■ Brief:
Reproduce every line of the listing below exactly.

■ Exercise data:
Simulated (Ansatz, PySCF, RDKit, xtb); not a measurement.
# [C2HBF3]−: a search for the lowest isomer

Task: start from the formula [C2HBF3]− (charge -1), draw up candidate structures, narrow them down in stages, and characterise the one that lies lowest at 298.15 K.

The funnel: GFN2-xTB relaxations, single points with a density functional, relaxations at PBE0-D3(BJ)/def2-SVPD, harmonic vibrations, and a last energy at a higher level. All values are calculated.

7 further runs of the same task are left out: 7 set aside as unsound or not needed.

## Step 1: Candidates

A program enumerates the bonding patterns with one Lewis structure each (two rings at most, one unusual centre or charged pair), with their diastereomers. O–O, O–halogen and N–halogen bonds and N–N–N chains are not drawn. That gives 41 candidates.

■ Response area:
Simulated (Ansatz, PySCF, RDKit, xtb); not a measurement.
# [C2HBF3]−: a search for the lowest isomer

Task: start from the formula [C2HBF3]− (charge -1), draw up candidate structures, narrow them down in stages, and characterise the one that lies lowest at 298.15 K.

The funnel: GFN2-xTB relaxations, single points with a density functional, relaxations at PBE0-D3(BJ)/def2-SVPD, harmonic vibrations, and a last energy at a higher level. All values are calculated.

7 further runs of the same task are left out: 7 set aside as unsound or not needed.

## Step 1: Candidates

A program enumerates the bonding patterns with one Lewis structure each (two rings at most, one unusual centre or charged pair), with their diastereomers. O–O, O–halogen and N–halogen bonds and N–N–N chains are not drawn. That gives 41 candidates.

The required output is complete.